- Extracted entries:
-*-

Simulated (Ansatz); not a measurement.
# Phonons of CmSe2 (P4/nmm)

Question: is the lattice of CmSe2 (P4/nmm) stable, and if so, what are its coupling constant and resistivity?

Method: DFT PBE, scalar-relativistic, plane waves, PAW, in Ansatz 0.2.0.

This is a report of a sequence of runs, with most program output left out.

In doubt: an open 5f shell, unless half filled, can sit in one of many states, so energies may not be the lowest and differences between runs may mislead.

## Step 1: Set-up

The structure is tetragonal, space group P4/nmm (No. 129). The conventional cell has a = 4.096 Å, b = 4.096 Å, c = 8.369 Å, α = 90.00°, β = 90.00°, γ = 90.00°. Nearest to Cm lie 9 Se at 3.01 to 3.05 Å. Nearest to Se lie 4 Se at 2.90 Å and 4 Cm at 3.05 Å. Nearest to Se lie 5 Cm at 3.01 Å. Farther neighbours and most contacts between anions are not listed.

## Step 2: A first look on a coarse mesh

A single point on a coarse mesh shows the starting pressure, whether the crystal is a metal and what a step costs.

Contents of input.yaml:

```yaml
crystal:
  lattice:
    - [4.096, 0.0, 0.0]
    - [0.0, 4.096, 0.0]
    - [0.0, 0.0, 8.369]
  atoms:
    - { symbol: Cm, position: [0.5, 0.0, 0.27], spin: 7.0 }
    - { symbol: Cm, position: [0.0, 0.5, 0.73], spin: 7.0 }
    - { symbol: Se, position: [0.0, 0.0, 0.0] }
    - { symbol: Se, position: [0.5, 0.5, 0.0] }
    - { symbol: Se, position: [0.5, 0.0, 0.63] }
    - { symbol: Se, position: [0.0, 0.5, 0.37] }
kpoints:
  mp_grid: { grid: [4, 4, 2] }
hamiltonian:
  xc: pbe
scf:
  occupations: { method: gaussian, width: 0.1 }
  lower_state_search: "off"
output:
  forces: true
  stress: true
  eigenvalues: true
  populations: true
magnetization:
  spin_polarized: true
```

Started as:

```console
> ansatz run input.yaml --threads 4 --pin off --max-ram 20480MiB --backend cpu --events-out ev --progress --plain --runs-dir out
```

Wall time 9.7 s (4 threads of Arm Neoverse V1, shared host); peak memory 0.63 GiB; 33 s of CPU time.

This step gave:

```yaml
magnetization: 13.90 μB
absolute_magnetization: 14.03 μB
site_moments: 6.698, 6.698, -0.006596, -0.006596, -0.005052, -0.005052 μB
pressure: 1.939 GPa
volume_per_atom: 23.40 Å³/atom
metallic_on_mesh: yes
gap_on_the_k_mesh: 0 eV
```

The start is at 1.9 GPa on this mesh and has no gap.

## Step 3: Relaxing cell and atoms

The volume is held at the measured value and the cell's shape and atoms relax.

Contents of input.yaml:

-*-

- Required action: Only the lines from the top of the data through the line that contains "This is a report" should be quoted, exactly as they stand.

- Answer box:
Simulated (Ansatz); not a measurement.
# Phonons of CmSe2 (P4/nmm)

Question: is the lattice of CmSe2 (P4/nmm) stable, and if so, what are its coupling constant and resistivity?

Method: DFT PBE, scalar-relativistic, plane waves, PAW, in Ansatz 0.2.0.

This is a report of a sequence of runs, with most program output left out.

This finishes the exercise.